■ Work item
Start at the line with "## Hypothetical P6_3/mmc" in the records below, stop at the line with "eV/atom | 2.986 |", and return every line in that span exactly, the two end lines included.

■ The data
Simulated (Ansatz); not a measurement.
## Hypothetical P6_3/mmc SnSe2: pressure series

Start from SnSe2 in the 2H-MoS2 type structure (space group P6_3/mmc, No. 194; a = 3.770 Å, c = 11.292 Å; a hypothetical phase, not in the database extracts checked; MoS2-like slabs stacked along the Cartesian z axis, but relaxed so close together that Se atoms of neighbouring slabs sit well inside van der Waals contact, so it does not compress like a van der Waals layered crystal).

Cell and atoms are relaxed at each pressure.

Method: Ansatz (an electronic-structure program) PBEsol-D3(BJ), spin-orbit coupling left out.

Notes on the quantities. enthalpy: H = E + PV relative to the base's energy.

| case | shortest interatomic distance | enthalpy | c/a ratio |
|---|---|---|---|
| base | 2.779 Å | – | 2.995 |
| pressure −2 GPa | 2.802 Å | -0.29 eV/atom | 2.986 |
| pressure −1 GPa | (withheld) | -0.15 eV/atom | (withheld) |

■ Reply
## Hypothetical P6_3/mmc SnSe2: pressure series

Start from SnSe2 in the 2H-MoS2 type structure (space group P6_3/mmc, No. 194; a = 3.770 Å, c = 11.292 Å; a hypothetical phase, not in the database extracts checked; MoS2-like slabs stacked along the Cartesian z axis, but relaxed so close together that Se atoms of neighbouring slabs sit well inside van der Waals contact, so it does not compress like a van der Waals layered crystal).

Cell and atoms are relaxed at each pressure.

Method: Ansatz (an electronic-structure program) PBEsol-D3(BJ), spin-orbit coupling left out.

Notes on the quantities. enthalpy: H = E + PV relative to the base's energy.

| case | shortest interatomic distance | enthalpy | c/a ratio |
|---|---|---|---|
| base | 2.779 Å | – | 2.995 |
| pressure −2 GPa | 2.802 Å | -0.29 eV/atom | 2.986 |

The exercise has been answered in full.